━━━ Listed records ━━━

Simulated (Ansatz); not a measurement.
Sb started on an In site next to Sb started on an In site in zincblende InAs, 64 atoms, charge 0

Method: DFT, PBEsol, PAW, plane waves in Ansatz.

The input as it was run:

━━━

In your answer, print every entry exactly as it appears.

Simulated (Ansatz); not a measurement.
Sb started on an In site next to Sb started on an In site in zincblende InAs, 64 atoms, charge 0

Method: DFT, PBEsol, PAW, plane waves in Ansatz.

The input as it was run:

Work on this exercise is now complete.